> **SOURCE DATA**:
******

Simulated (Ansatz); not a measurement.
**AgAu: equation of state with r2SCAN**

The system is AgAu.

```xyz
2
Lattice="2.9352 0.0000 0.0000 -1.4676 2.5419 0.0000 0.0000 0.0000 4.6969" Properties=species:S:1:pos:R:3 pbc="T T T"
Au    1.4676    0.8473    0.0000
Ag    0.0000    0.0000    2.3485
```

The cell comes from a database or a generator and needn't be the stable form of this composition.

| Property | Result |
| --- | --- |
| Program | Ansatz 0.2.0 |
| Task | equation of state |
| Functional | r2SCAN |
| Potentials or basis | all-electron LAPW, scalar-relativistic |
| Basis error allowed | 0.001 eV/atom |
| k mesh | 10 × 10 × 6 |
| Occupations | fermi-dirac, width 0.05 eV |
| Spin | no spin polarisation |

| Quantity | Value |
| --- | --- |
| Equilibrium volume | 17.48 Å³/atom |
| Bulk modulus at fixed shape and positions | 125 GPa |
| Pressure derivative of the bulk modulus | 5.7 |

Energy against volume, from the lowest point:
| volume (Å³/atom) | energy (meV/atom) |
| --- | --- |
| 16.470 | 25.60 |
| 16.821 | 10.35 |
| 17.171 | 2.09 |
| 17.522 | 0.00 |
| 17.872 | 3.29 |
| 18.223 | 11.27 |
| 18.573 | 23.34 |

******

> **ASSIGNMENT**:
Nothing in the data above should change. Please copy it all.

> **WRITTEN SOLUTION**:
Simulated (Ansatz); not a measurement.
**AgAu: equation of state with r2SCAN**

The system is AgAu.

```xyz
2
Lattice="2.9352 0.0000 0.0000 -1.4676 2.5419 0.0000 0.0000 0.0000 4.6969" Properties=species:S:1:pos:R:3 pbc="T T T"
Au    1.4676    0.8473    0.0000
Ag    0.0000    0.0000    2.3485
```

The cell comes from a database or a generator and needn't be the stable form of this composition.

| Property | Result |
| --- | --- |
| Program | Ansatz 0.2.0 |
| Task | equation of state |
| Functional | r2SCAN |
| Potentials or basis | all-electron LAPW, scalar-relativistic |
| Basis error allowed | 0.001 eV/atom |
| k mesh | 10 × 10 × 6 |
| Occupations | fermi-dirac, width 0.05 eV |
| Spin | no spin polarisation |

| Quantity | Value |
| --- | --- |
| Equilibrium volume | 17.48 Å³/atom |
| Bulk modulus at fixed shape and positions | 125 GPa |
| Pressure derivative of the bulk modulus | 5.7 |

Energy against volume, from the lowest point:
| volume (Å³/atom) | energy (meV/atom) |
| --- | --- |
| 16.470 | 25.60 |
| 16.821 | 10.35 |
| 17.171 | 2.09 |
| 17.522 | 0.00 |
| 17.872 | 3.29 |
| 18.223 | 11.27 |
| 18.573 | 23.34 |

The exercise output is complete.